**WORK REQUEST**
Print, exactly as they appear in the listing below, the lines from the line with "Numbered structure. Computed" to the line with "Which bond is the longest?", with both end lines kept.

**GIVEN INFORMATION**
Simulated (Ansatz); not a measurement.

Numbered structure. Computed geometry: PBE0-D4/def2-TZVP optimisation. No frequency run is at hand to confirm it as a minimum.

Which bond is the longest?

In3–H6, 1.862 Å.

**REPLY**
Numbered structure. Computed geometry: PBE0-D4/def2-TZVP optimisation. No frequency run is at hand to confirm it as a minimum.

Which bond is the longest?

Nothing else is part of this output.